**Dataset content**
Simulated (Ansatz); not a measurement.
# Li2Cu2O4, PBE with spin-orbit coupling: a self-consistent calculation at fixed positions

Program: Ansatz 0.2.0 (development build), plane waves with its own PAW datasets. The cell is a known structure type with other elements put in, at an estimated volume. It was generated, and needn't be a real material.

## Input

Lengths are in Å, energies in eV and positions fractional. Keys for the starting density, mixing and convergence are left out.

**Assignment**
Output each record exactly as it appears in the listing.

**Answer section**
Simulated (Ansatz); not a measurement.
# Li2Cu2O4, PBE with spin-orbit coupling: a self-consistent calculation at fixed positions

Program: Ansatz 0.2.0 (development build), plane waves with its own PAW datasets. The cell is a known structure type with other elements put in, at an estimated volume. It was generated, and needn't be a real material.

## Input

Lengths are in Å, energies in eV and positions fractional. Keys for the starting density, mixing and convergence are left out.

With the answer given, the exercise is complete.